▶ [TASK ITEM]: Print word for word the first line of the records below and every following line through the one containing "Task: How long"; print nothing else.

▶ [THE DATA]:
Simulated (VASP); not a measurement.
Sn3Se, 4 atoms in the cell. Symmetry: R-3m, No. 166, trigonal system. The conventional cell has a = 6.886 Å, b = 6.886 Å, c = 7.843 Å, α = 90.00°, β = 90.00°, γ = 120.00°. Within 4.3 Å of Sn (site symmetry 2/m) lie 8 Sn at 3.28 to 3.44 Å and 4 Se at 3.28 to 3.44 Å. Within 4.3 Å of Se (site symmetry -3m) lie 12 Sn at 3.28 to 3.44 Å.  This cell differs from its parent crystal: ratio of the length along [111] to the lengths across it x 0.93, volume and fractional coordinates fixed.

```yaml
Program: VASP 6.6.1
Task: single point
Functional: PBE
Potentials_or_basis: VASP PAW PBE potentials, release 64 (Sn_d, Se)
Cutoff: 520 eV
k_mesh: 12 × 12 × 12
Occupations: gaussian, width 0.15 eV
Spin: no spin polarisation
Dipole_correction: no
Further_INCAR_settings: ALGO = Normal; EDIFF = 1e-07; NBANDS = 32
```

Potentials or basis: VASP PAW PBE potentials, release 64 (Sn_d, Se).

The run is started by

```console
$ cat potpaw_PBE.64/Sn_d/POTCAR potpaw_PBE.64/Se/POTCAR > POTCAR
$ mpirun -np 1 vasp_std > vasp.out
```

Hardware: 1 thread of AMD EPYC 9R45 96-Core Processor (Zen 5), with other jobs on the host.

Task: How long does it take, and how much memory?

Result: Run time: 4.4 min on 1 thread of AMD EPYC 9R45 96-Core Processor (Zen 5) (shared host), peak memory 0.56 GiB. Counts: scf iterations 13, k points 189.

▶ [ANSWER AREA]:
Simulated (VASP); not a measurement.
Sn3Se, 4 atoms in the cell. Symmetry: R-3m, No. 166, trigonal system. The conventional cell has a = 6.886 Å, b = 6.886 Å, c = 7.843 Å, α = 90.00°, β = 90.00°, γ = 120.00°. Within 4.3 Å of Sn (site symmetry 2/m) lie 8 Sn at 3.28 to 3.44 Å and 4 Se at 3.28 to 3.44 Å. Within 4.3 Å of Se (site symmetry -3m) lie 12 Sn at 3.28 to 3.44 Å.  This cell differs from its parent crystal: ratio of the length along [111] to the lengths across it x 0.93, volume and fractional coordinates fixed.

```yaml
Program: VASP 6.6.1
Task: single point
Functional: PBE
Potentials_or_basis: VASP PAW PBE potentials, release 64 (Sn_d, Se)
Cutoff: 520 eV
k_mesh: 12 × 12 × 12
Occupations: gaussian, width 0.15 eV
Spin: no spin polarisation
Dipole_correction: no
Further_INCAR_settings: ALGO = Normal; EDIFF = 1e-07; NBANDS = 32
```

Potentials or basis: VASP PAW PBE potentials, release 64 (Sn_d, Se).

The run is started by

```console
$ cat potpaw_PBE.64/Sn_d/POTCAR potpaw_PBE.64/Se/POTCAR > POTCAR
$ mpirun -np 1 vasp_std > vasp.out
```

Hardware: 1 thread of AMD EPYC 9R45 96-Core Processor (Zen 5), with other jobs on the host.

Task: How long does it take, and how much memory?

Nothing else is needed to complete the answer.